Requirement ▸ In this exercise, the data must be written out exactly.

Data records ▸
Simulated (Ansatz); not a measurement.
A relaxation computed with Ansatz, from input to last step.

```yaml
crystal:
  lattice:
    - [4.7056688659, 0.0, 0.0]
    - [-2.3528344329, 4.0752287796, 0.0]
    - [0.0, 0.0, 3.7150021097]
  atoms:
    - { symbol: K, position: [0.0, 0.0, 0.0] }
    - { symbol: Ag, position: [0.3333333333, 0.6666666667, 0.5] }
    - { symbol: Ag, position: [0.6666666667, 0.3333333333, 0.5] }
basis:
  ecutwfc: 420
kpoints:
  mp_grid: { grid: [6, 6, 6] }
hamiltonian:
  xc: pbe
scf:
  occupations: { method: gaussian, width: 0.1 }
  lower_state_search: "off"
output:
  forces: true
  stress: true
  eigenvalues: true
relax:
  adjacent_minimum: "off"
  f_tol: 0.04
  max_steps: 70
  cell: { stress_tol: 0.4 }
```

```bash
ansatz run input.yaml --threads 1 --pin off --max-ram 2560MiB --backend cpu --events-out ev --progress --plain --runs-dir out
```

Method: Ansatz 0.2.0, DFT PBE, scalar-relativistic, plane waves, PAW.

Response ▸
Simulated (Ansatz); not a measurement.
A relaxation computed with Ansatz, from input to last step.

```yaml
crystal:
  lattice:
    - [4.7056688659, 0.0, 0.0]
    - [-2.3528344329, 4.0752287796, 0.0]
    - [0.0, 0.0, 3.7150021097]
  atoms:
    - { symbol: K, position: [0.0, 0.0, 0.0] }
    - { symbol: Ag, position: [0.3333333333, 0.6666666667, 0.5] }
    - { symbol: Ag, position: [0.6666666667, 0.3333333333, 0.5] }
basis:
  ecutwfc: 420
kpoints:
  mp_grid: { grid: [6, 6, 6] }
hamiltonian:
  xc: pbe
scf:
  occupations: { method: gaussian, width: 0.1 }
  lower_state_search: "off"
output:
  forces: true
  stress: true
  eigenvalues: true
relax:
  adjacent_minimum: "off"
  f_tol: 0.04
  max_steps: 70
  cell: { stress_tol: 0.4 }
```

```bash
ansatz run input.yaml --threads 1 --pin off --max-ram 2560MiB --backend cpu --events-out ev --progress --plain --runs-dir out
```

Method: Ansatz 0.2.0, DFT PBE, scalar-relativistic, plane waves, PAW.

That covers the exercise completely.